ACTIVITY:
Only one stretch of the data below is wanted: the lines starting at the one with "## Powder pattern of InMoS₄" and ending at the one with "100.0 | 020 |", both included, given again exactly.

========================

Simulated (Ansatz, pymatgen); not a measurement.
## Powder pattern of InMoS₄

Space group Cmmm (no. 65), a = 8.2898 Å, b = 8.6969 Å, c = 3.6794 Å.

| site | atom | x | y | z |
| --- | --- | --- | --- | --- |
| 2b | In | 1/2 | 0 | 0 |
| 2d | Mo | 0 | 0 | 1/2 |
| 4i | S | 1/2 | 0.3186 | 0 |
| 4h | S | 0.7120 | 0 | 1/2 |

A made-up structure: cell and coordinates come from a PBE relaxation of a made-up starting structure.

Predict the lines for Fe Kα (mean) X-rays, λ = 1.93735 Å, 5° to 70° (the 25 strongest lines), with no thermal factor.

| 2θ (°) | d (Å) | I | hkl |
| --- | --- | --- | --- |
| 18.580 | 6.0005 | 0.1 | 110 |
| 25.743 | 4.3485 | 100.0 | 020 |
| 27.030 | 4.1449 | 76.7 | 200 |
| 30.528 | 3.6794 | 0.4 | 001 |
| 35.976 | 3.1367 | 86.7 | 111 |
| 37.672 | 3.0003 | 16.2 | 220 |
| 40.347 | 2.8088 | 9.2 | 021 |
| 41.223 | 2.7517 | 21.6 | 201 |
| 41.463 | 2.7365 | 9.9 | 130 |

========================

RESPONSE AREA:
## Powder pattern of InMoS₄

Space group Cmmm (no. 65), a = 8.2898 Å, b = 8.6969 Å, c = 3.6794 Å.

| site | atom | x | y | z |
| --- | --- | --- | --- | --- |
| 2b | In | 1/2 | 0 | 0 |
| 2d | Mo | 0 | 0 | 1/2 |
| 4i | S | 1/2 | 0.3186 | 0 |
| 4h | S | 0.7120 | 0 | 1/2 |

A made-up structure: cell and coordinates come from a PBE relaxation of a made-up starting structure.

Predict the lines for Fe Kα (mean) X-rays, λ = 1.93735 Å, 5° to 70° (the 25 strongest lines), with no thermal factor.

| 2θ (°) | d (Å) | I | hkl |
| --- | --- | --- | --- |
| 18.580 | 6.0005 | 0.1 | 110 |
| 25.743 | 4.3485 | 100.0 | 020 |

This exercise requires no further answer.